### ASSIGNED TASK
The records that follow must be transcribed exactly, each one in full.

### RAW DATA
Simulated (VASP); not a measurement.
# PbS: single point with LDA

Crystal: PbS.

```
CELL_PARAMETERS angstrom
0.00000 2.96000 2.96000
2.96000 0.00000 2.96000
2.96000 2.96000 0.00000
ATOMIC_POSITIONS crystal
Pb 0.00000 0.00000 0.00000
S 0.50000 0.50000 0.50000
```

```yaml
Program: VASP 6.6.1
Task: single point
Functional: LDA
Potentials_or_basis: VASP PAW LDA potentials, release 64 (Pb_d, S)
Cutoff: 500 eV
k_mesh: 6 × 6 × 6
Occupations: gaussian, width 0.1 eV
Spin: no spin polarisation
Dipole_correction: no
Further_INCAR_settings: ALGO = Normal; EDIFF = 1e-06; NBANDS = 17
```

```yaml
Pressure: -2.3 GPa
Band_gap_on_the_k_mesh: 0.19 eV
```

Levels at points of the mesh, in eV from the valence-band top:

### EXERCISE ANSWER
Simulated (VASP); not a measurement.
# PbS: single point with LDA

Crystal: PbS.

```
CELL_PARAMETERS angstrom
0.00000 2.96000 2.96000
2.96000 0.00000 2.96000
2.96000 2.96000 0.00000
ATOMIC_POSITIONS crystal
Pb 0.00000 0.00000 0.00000
S 0.50000 0.50000 0.50000
```

```yaml
Program: VASP 6.6.1
Task: single point
Functional: LDA
Potentials_or_basis: VASP PAW LDA potentials, release 64 (Pb_d, S)
Cutoff: 500 eV
k_mesh: 6 × 6 × 6
Occupations: gaussian, width 0.1 eV
Spin: no spin polarisation
Dipole_correction: no
Further_INCAR_settings: ALGO = Normal; EDIFF = 1e-06; NBANDS = 17
```

```yaml
Pressure: -2.3 GPa
Band_gap_on_the_k_mesh: 0.19 eV
```

Levels at points of the mesh, in eV from the valence-band top:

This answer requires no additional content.